-- EXTRACTED INFORMATION --
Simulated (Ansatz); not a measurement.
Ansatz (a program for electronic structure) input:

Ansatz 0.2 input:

-- WORK ORDER --
In this exercise, repeat all entries exactly.

-- ANSWER SPACE --
Simulated (Ansatz); not a measurement.
Ansatz (a program for electronic structure) input:

Ansatz 0.2 input:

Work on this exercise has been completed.